++++

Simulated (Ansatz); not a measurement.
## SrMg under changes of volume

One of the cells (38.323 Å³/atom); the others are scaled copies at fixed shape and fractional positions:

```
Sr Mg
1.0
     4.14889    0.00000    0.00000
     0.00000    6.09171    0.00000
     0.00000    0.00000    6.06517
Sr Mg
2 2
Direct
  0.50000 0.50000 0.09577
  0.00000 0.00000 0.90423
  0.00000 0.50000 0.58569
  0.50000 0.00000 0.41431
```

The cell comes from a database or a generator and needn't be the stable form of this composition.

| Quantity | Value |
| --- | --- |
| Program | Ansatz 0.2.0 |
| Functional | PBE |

++++

Assigned task -
Extract the whole listing, character for character.

Exercise response -
Simulated (Ansatz); not a measurement.
## SrMg under changes of volume

One of the cells (38.323 Å³/atom); the others are scaled copies at fixed shape and fractional positions:

```
Sr Mg
1.0
     4.14889    0.00000    0.00000
     0.00000    6.09171    0.00000
     0.00000    0.00000    6.06517
Sr Mg
2 2
Direct
  0.50000 0.50000 0.09577
  0.00000 0.00000 0.90423
  0.00000 0.50000 0.58569
  0.50000 0.00000 0.41431
```

The cell comes from a database or a generator and needn't be the stable form of this composition.

| Quantity | Value |
| --- | --- |
| Program | Ansatz 0.2.0 |
| Functional | PBE |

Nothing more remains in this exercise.